*** Opening Information provided ***
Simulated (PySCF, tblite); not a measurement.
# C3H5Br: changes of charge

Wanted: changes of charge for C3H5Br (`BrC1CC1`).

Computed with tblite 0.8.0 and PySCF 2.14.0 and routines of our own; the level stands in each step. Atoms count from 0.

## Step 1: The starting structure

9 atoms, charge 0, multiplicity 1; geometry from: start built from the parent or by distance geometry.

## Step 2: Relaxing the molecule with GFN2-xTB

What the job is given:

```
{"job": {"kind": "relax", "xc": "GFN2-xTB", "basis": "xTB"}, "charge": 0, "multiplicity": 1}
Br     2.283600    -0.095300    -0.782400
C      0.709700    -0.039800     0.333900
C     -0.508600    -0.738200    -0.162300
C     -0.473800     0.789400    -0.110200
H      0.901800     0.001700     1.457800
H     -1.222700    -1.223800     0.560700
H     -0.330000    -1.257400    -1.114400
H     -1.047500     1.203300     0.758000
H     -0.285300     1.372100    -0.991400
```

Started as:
*** Closing Information provided ***

Restate the records above verbatim up to and including the line containing "9 atoms, charge".

Answer section:
Simulated (PySCF, tblite); not a measurement.
# C3H5Br: changes of charge

Wanted: changes of charge for C3H5Br (`BrC1CC1`).

Computed with tblite 0.8.0 and PySCF 2.14.0 and routines of our own; the level stands in each step. Atoms count from 0.

## Step 1: The starting structure

9 atoms, charge 0, multiplicity 1; geometry from: start built from the parent or by distance geometry.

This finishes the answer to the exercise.